- **Work request**: In the listing below, the lines starting with the line with "Method: Kohn-Sham DFT" and going on through the line with "Figure 1. The" are to be reproduced exactly, and only those.

┌─ Dataset extract
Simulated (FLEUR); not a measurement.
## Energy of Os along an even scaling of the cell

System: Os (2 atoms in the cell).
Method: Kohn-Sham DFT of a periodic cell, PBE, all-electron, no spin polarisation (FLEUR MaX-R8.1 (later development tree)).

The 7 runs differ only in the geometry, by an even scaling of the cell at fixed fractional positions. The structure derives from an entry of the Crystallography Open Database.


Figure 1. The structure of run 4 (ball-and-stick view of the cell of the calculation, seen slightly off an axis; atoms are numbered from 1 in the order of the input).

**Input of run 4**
└─

- **Exercise solution**:
Method: Kohn-Sham DFT of a periodic cell, PBE, all-electron, no spin polarisation (FLEUR MaX-R8.1 (later development tree)).

The 7 runs differ only in the geometry, by an even scaling of the cell at fixed fractional positions. The structure derives from an entry of the Crystallography Open Database.


Figure 1. The structure of run 4 (ball-and-stick view of the cell of the calculation, seen slightly off an axis; atoms are numbered from 1 in the order of the input).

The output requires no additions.